Assignment | All of the entries must be duplicated exactly.

^^^^^^^^^^^^^^^^

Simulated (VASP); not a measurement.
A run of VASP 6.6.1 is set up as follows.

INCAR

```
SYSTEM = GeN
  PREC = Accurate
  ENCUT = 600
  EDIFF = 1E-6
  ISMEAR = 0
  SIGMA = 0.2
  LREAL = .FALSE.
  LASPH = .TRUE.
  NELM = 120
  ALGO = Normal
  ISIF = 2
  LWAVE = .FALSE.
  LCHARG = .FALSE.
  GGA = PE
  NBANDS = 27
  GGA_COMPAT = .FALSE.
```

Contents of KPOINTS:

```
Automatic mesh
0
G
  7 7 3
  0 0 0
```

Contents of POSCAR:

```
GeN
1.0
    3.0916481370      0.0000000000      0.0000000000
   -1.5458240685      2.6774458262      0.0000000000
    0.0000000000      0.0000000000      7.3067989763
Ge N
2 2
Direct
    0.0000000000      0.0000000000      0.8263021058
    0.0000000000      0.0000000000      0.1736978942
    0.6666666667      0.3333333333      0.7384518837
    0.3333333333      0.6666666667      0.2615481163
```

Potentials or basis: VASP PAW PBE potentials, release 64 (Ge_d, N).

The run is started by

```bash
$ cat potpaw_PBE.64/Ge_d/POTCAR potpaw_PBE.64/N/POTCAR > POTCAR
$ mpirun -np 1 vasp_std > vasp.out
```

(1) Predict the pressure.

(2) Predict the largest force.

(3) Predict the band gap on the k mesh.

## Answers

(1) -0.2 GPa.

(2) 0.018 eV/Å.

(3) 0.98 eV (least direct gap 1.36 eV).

^^^^^^^^^^^^^^^^

Exercise answer |
Simulated (VASP); not a measurement.
A run of VASP 6.6.1 is set up as follows.

INCAR

```
SYSTEM = GeN
  PREC = Accurate
  ENCUT = 600
  EDIFF = 1E-6
  ISMEAR = 0
  SIGMA = 0.2
  LREAL = .FALSE.
  LASPH = .TRUE.
  NELM = 120
  ALGO = Normal
  ISIF = 2
  LWAVE = .FALSE.
  LCHARG = .FALSE.
  GGA = PE
  NBANDS = 27
  GGA_COMPAT = .FALSE.
```

Contents of KPOINTS:

```
Automatic mesh
0
G
  7 7 3
  0 0 0
```

Contents of POSCAR:

```
GeN
1.0
    3.0916481370      0.0000000000      0.0000000000
   -1.5458240685      2.6774458262      0.0000000000
    0.0000000000      0.0000000000      7.3067989763
Ge N
2 2
Direct
    0.0000000000      0.0000000000      0.8263021058
    0.0000000000      0.0000000000      0.1736978942
    0.6666666667      0.3333333333      0.7384518837
    0.3333333333      0.6666666667      0.2615481163
```

Potentials or basis: VASP PAW PBE potentials, release 64 (Ge_d, N).

The run is started by

```bash
$ cat potpaw_PBE.64/Ge_d/POTCAR potpaw_PBE.64/N/POTCAR > POTCAR
$ mpirun -np 1 vasp_std > vasp.out
```

(1) Predict the pressure.

(2) Predict the largest force.

(3) Predict the band gap on the k mesh.

## Answers

(1) -0.2 GPa.

(2) 0.018 eV/Å.

(3) 0.98 eV (least direct gap 1.36 eV).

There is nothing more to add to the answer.